Lines from the top of the listing down to the one with "equation of state |", inclusive, are to be copied exactly.

┏━━

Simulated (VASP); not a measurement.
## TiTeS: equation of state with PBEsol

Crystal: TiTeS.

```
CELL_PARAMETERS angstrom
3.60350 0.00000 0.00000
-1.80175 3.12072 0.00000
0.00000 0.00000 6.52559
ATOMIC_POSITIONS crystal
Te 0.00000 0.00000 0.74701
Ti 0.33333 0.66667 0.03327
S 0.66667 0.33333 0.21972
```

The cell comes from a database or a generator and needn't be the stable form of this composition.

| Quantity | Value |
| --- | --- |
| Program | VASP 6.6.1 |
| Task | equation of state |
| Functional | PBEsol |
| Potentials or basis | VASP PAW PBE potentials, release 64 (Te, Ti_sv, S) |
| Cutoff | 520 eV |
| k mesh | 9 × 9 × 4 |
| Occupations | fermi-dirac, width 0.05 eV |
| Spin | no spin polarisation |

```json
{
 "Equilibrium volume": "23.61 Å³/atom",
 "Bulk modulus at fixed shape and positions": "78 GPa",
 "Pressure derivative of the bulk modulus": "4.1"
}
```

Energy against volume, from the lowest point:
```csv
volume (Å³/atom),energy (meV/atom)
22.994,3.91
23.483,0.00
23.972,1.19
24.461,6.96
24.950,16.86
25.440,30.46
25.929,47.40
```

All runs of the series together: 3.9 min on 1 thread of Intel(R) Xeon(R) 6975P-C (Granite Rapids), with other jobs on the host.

┗━━

TASK RESPONSE |
Simulated (VASP); not a measurement.
## TiTeS: equation of state with PBEsol

Crystal: TiTeS.

```
CELL_PARAMETERS angstrom
3.60350 0.00000 0.00000
-1.80175 3.12072 0.00000
0.00000 0.00000 6.52559
ATOMIC_POSITIONS crystal
Te 0.00000 0.00000 0.74701
Ti 0.33333 0.66667 0.03327
S 0.66667 0.33333 0.21972
```

The cell comes from a database or a generator and needn't be the stable form of this composition.

| Quantity | Value |
| --- | --- |
| Program | VASP 6.6.1 |
| Task | equation of state |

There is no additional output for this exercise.